Dataset excerpts

○ ○ ○ ○ ○

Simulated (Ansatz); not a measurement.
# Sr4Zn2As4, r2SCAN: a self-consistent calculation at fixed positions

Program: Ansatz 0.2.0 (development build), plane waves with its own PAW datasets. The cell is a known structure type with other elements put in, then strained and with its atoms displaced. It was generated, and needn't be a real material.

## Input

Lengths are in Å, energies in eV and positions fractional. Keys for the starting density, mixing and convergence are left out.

○ ○ ○ ○ ○

Task item
Would you set down all the lines above, exactly and in full?

Task output
Simulated (Ansatz); not a measurement.
# Sr4Zn2As4, r2SCAN: a self-consistent calculation at fixed positions

Program: Ansatz 0.2.0 (development build), plane waves with its own PAW datasets. The cell is a known structure type with other elements put in, then strained and with its atoms displaced. It was generated, and needn't be a real material.

## Input

Lengths are in Å, energies in eV and positions fractional. Keys for the starting density, mixing and convergence are left out.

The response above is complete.